GIVEN RECORDS>
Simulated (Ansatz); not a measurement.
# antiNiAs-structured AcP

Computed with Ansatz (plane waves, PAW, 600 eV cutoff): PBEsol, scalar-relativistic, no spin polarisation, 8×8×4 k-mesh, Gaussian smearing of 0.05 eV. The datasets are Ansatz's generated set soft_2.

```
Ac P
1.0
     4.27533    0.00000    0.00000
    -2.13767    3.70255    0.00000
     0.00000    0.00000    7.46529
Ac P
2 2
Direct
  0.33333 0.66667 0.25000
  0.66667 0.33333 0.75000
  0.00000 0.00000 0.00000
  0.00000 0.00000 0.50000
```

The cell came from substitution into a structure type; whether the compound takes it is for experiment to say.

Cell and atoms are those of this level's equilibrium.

ASSIGNED TASK>
Restate word for word the entries above, starting at the line with "# antiNiAs-structured AcP" and ending at the line with "The cell came", inclusive, and no others.

EXPECTED ANSWER>
# antiNiAs-structured AcP

Computed with Ansatz (plane waves, PAW, 600 eV cutoff): PBEsol, scalar-relativistic, no spin polarisation, 8×8×4 k-mesh, Gaussian smearing of 0.05 eV. The datasets are Ansatz's generated set soft_2.

```
Ac P
1.0
     4.27533    0.00000    0.00000
    -2.13767    3.70255    0.00000
     0.00000    0.00000    7.46529
Ac P
2 2
Direct
  0.33333 0.66667 0.25000
  0.66667 0.33333 0.75000
  0.00000 0.00000 0.00000
  0.00000 0.00000 0.50000
```

The cell came from substitution into a structure type; whether the compound takes it is for experiment to say.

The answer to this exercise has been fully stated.